※

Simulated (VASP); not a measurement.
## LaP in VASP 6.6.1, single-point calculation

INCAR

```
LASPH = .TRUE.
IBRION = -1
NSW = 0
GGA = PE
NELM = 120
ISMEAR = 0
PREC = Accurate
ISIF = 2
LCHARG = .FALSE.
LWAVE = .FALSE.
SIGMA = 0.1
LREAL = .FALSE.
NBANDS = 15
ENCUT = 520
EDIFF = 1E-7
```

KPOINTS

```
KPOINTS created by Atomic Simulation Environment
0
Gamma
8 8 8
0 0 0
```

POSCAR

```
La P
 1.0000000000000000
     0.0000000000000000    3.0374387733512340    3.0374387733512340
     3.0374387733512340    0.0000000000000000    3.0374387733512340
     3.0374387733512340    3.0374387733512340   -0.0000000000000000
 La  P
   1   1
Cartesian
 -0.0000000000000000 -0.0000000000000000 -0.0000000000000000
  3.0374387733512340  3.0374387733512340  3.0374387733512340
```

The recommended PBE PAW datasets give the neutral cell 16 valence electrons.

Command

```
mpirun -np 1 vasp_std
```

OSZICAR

※

(ACTION ITEM): Your response needs to restate the lines above exactly.

(YOUR SOLUTION):
Simulated (VASP); not a measurement.
## LaP in VASP 6.6.1, single-point calculation

INCAR

```
LASPH = .TRUE.
IBRION = -1
NSW = 0
GGA = PE
NELM = 120
ISMEAR = 0
PREC = Accurate
ISIF = 2
LCHARG = .FALSE.
LWAVE = .FALSE.
SIGMA = 0.1
LREAL = .FALSE.
NBANDS = 15
ENCUT = 520
EDIFF = 1E-7
```

KPOINTS

```
KPOINTS created by Atomic Simulation Environment
0
Gamma
8 8 8
0 0 0
```

POSCAR

```
La P
 1.0000000000000000
     0.0000000000000000    3.0374387733512340    3.0374387733512340
     3.0374387733512340    0.0000000000000000    3.0374387733512340
     3.0374387733512340    3.0374387733512340   -0.0000000000000000
 La  P
   1   1
Cartesian
 -0.0000000000000000 -0.0000000000000000 -0.0000000000000000
  3.0374387733512340  3.0374387733512340  3.0374387733512340
```

The recommended PBE PAW datasets give the neutral cell 16 valence electrons.

Command

```
mpirun -np 1 vasp_std
```

OSZICAR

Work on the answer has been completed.